## Information given
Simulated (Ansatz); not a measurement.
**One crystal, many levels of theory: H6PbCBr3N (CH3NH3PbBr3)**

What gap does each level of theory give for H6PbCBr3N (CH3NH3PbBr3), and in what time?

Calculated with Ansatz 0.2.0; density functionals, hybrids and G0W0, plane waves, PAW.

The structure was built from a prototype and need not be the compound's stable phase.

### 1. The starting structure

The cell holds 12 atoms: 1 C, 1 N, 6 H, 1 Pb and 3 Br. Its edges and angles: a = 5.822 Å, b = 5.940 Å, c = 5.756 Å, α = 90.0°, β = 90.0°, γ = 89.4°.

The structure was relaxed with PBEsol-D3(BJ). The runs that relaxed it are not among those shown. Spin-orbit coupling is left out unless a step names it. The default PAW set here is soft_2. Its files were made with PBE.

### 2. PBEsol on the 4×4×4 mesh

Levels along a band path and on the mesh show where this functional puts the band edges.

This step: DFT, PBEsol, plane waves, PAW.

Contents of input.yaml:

## Task item
Copy out only the lines above from the one with "Levels along a" to the one with "This step: DFT, PBEsol, plane waves, PAW.", inclusive, exactly as they stand.

## Written solution
Levels along a band path and on the mesh show where this functional puts the band edges.

This step: DFT, PBEsol, plane waves, PAW.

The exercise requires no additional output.